ASSIGNMENT —
Everything from the first line of the entries below through the line holding "the k mesh?" must be printed exactly as written.

Start of GIVEN RECORDS

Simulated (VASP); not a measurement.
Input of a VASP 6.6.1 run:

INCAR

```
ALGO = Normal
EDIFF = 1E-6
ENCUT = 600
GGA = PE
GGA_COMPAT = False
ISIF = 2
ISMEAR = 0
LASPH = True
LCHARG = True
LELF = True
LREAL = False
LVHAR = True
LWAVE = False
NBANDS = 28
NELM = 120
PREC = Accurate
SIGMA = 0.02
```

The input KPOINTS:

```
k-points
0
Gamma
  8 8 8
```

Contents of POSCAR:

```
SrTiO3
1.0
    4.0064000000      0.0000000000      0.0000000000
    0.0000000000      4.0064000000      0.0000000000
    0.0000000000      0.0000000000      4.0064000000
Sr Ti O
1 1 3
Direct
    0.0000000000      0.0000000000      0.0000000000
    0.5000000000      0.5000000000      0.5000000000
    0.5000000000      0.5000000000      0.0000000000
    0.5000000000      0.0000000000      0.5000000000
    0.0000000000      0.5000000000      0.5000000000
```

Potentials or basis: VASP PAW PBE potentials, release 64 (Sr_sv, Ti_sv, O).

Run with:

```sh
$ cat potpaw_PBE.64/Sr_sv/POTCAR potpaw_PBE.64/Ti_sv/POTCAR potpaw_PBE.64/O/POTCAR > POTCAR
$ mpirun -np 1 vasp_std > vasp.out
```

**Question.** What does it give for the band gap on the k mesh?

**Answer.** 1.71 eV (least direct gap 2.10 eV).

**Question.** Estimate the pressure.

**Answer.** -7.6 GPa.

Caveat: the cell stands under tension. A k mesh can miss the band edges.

End of GIVEN RECORDS

YOUR RESPONSE —
Simulated (VASP); not a measurement.
Input of a VASP 6.6.1 run:

INCAR

```
ALGO = Normal
EDIFF = 1E-6
ENCUT = 600
GGA = PE
GGA_COMPAT = False
ISIF = 2
ISMEAR = 0
LASPH = True
LCHARG = True
LELF = True
LREAL = False
LVHAR = True
LWAVE = False
NBANDS = 28
NELM = 120
PREC = Accurate
SIGMA = 0.02
```

The input KPOINTS:

```
k-points
0
Gamma
  8 8 8
```

Contents of POSCAR:

```
SrTiO3
1.0
    4.0064000000      0.0000000000      0.0000000000
    0.0000000000      4.0064000000      0.0000000000
    0.0000000000      0.0000000000      4.0064000000
Sr Ti O
1 1 3
Direct
    0.0000000000      0.0000000000      0.0000000000
    0.5000000000      0.5000000000      0.5000000000
    0.5000000000      0.5000000000      0.0000000000
    0.5000000000      0.0000000000      0.5000000000
    0.0000000000      0.5000000000      0.5000000000
```

Potentials or basis: VASP PAW PBE potentials, release 64 (Sr_sv, Ti_sv, O).

Run with:

```sh
$ cat potpaw_PBE.64/Sr_sv/POTCAR potpaw_PBE.64/Ti_sv/POTCAR potpaw_PBE.64/O/POTCAR > POTCAR
$ mpirun -np 1 vasp_std > vasp.out
```

**Question.** What does it give for the band gap on the k mesh?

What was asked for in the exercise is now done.